[EXCERPTED DATA]
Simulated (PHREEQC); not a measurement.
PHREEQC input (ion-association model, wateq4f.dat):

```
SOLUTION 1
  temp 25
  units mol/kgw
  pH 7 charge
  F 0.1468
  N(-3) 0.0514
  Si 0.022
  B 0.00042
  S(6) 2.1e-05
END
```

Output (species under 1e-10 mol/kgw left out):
[/EXCERPTED DATA]

__BRIEF__: Output the data above in full and exactly.

__WRITTEN REPLY__:
Simulated (PHREEQC); not a measurement.
PHREEQC input (ion-association model, wateq4f.dat):

```
SOLUTION 1
  temp 25
  units mol/kgw
  pH 7 charge
  F 0.1468
  N(-3) 0.0514
  Si 0.022
  B 0.00042
  S(6) 2.1e-05
END
```

Output (species under 1e-10 mol/kgw left out):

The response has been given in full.